● **Study material**:
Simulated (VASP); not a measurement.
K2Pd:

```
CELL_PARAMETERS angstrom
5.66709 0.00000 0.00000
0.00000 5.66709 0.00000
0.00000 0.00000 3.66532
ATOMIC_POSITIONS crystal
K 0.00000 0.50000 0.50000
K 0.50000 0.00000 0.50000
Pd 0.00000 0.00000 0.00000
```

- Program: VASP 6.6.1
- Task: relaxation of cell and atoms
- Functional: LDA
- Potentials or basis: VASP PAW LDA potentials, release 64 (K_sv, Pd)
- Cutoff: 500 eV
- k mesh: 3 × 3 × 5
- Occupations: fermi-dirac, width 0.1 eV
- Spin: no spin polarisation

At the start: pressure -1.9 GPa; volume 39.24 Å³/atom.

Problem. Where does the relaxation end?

● **Required action**: Write all the data out again, exactly.

● **Reply**:
Simulated (VASP); not a measurement.
K2Pd:

```
CELL_PARAMETERS angstrom
5.66709 0.00000 0.00000
0.00000 5.66709 0.00000
0.00000 0.00000 3.66532
ATOMIC_POSITIONS crystal
K 0.00000 0.50000 0.50000
K 0.50000 0.00000 0.50000
Pd 0.00000 0.00000 0.00000
```

- Program: VASP 6.6.1
- Task: relaxation of cell and atoms
- Functional: LDA
- Potentials or basis: VASP PAW LDA potentials, release 64 (K_sv, Pd)
- Cutoff: 500 eV
- k mesh: 3 × 3 × 5
- Occupations: fermi-dirac, width 0.1 eV
- Spin: no spin polarisation

At the start: pressure -1.9 GPa; volume 39.24 Å³/atom.

Problem. Where does the relaxation end?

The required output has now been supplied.